— DATA SHOWN —

☆ ☆ ☆

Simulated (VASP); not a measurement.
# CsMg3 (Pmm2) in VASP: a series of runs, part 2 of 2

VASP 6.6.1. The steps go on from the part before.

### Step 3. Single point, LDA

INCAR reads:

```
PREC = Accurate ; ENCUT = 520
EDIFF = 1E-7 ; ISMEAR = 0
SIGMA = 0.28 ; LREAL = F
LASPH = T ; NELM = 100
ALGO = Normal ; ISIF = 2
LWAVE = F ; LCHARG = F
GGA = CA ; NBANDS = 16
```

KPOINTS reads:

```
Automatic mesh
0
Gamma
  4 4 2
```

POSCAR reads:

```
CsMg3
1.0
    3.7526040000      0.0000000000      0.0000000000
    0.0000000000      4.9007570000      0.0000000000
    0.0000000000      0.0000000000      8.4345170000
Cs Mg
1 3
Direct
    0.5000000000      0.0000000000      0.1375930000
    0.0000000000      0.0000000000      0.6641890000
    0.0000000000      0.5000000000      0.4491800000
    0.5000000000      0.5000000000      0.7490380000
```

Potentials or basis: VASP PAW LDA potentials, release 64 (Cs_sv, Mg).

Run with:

☆ ☆ ☆

Could you reproduce every record exactly as written?

— RESULT —
Simulated (VASP); not a measurement.
# CsMg3 (Pmm2) in VASP: a series of runs, part 2 of 2

VASP 6.6.1. The steps go on from the part before.

### Step 3. Single point, LDA

INCAR reads:

```
PREC = Accurate ; ENCUT = 520
EDIFF = 1E-7 ; ISMEAR = 0
SIGMA = 0.28 ; LREAL = F
LASPH = T ; NELM = 100
ALGO = Normal ; ISIF = 2
LWAVE = F ; LCHARG = F
GGA = CA ; NBANDS = 16
```

KPOINTS reads:

```
Automatic mesh
0
Gamma
  4 4 2
```

POSCAR reads:

```
CsMg3
1.0
    3.7526040000      0.0000000000      0.0000000000
    0.0000000000      4.9007570000      0.0000000000
    0.0000000000      0.0000000000      8.4345170000
Cs Mg
1 3
Direct
    0.5000000000      0.0000000000      0.1375930000
    0.0000000000      0.0000000000      0.6641890000
    0.0000000000      0.5000000000      0.4491800000
    0.5000000000      0.5000000000      0.7490380000
```

Potentials or basis: VASP PAW LDA potentials, release 64 (Cs_sv, Mg).

Run with:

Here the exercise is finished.